**Work order**
Below are the records; output them exactly from the first line through the line with "The cell was", stopping there.

**Given information**
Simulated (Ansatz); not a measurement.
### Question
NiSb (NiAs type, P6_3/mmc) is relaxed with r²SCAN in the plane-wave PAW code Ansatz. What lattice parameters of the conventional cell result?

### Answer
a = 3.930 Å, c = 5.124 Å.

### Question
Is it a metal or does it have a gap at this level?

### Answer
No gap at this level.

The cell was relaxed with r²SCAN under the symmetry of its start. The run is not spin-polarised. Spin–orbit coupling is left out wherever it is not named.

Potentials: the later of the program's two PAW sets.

**Task solution**
Simulated (Ansatz); not a measurement.
### Question
NiSb (NiAs type, P6_3/mmc) is relaxed with r²SCAN in the plane-wave PAW code Ansatz. What lattice parameters of the conventional cell result?

### Answer
a = 3.930 Å, c = 5.124 Å.

### Question
Is it a metal or does it have a gap at this level?

### Answer
No gap at this level.

The cell was relaxed with r²SCAN under the symmetry of its start. The run is not spin-polarised. Spin–orbit coupling is left out wherever it is not named.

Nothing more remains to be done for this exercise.